▽
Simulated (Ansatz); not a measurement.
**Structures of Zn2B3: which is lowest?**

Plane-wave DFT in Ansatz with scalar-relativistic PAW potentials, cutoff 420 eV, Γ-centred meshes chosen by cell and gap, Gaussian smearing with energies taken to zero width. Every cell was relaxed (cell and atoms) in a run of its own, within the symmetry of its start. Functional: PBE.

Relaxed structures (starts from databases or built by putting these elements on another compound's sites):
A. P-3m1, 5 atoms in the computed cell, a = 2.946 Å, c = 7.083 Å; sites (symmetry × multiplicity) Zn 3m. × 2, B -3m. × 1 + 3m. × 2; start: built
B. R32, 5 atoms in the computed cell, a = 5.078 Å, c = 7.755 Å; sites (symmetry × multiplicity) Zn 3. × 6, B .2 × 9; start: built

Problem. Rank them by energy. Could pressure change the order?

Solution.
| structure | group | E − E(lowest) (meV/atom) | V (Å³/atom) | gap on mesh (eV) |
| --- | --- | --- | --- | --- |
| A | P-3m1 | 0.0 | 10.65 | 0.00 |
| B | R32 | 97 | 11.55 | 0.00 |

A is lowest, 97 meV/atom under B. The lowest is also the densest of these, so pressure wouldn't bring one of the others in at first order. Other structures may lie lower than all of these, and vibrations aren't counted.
△

Task item:
Only the lines from the first line of the records through the line containing "Plane-wave DFT in" should be repeated, exactly as they appear.

Reply:
Simulated (Ansatz); not a measurement.
**Structures of Zn2B3: which is lowest?**

Plane-wave DFT in Ansatz with scalar-relativistic PAW potentials, cutoff 420 eV, Γ-centred meshes chosen by cell and gap, Gaussian smearing with energies taken to zero width. Every cell was relaxed (cell and atoms) in a run of its own, within the symmetry of its start. Functional: PBE.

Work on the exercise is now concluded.